[Work instruction] Print the first line of the material below and each line after it, exactly as written, ending with the line that contains "- Dipole correction: no".

[Data extracts]
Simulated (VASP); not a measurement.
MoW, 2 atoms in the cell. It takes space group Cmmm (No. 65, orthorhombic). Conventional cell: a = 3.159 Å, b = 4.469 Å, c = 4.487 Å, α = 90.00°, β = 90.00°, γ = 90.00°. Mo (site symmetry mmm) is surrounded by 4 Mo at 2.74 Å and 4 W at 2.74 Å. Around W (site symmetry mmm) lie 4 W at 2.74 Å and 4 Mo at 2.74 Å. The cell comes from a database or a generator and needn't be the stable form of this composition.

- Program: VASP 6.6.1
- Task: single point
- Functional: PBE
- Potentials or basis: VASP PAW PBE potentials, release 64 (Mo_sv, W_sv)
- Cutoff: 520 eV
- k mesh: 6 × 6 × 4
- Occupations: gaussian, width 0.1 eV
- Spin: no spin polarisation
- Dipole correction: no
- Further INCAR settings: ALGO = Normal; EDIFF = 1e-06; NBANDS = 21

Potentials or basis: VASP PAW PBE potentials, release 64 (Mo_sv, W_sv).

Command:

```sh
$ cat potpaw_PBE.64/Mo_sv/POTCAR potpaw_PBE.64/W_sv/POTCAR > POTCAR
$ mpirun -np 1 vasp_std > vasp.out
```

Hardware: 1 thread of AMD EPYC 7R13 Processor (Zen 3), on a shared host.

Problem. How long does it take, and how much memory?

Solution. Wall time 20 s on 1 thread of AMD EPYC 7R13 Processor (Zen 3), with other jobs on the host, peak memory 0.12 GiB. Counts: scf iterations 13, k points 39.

[Your solution]
Simulated (VASP); not a measurement.
MoW, 2 atoms in the cell. It takes space group Cmmm (No. 65, orthorhombic). Conventional cell: a = 3.159 Å, b = 4.469 Å, c = 4.487 Å, α = 90.00°, β = 90.00°, γ = 90.00°. Mo (site symmetry mmm) is surrounded by 4 Mo at 2.74 Å and 4 W at 2.74 Å. Around W (site symmetry mmm) lie 4 W at 2.74 Å and 4 Mo at 2.74 Å. The cell comes from a database or a generator and needn't be the stable form of this composition.

- Program: VASP 6.6.1
- Task: single point
- Functional: PBE
- Potentials or basis: VASP PAW PBE potentials, release 64 (Mo_sv, W_sv)
- Cutoff: 520 eV
- k mesh: 6 × 6 × 4
- Occupations: gaussian, width 0.1 eV
- Spin: no spin polarisation
- Dipole correction: no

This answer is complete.